ACTIVITY:
Nothing should be left out. Give all the data again exactly as written.

DATASET EXTRACT:
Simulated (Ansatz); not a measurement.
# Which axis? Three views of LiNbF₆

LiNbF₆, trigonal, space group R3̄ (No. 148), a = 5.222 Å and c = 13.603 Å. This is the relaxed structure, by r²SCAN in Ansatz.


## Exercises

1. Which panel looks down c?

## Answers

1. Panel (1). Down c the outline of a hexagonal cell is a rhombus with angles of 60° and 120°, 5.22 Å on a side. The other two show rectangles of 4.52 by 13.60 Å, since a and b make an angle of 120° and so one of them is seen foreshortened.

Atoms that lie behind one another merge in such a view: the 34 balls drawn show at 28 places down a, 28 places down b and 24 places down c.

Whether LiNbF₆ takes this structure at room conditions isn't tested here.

YOUR RESPONSE:
Simulated (Ansatz); not a measurement.
# Which axis? Three views of LiNbF₆

LiNbF₆, trigonal, space group R3̄ (No. 148), a = 5.222 Å and c = 13.603 Å. This is the relaxed structure, by r²SCAN in Ansatz.


## Exercises

1. Which panel looks down c?

## Answers

1. Panel (1). Down c the outline of a hexagonal cell is a rhombus with angles of 60° and 120°, 5.22 Å on a side. The other two show rectangles of 4.52 by 13.60 Å, since a and b make an angle of 120° and so one of them is seen foreshortened.

Atoms that lie behind one another merge in such a view: the 34 balls drawn show at 28 places down a, 28 places down b and 24 places down c.

Whether LiNbF₆ takes this structure at room conditions isn't tested here.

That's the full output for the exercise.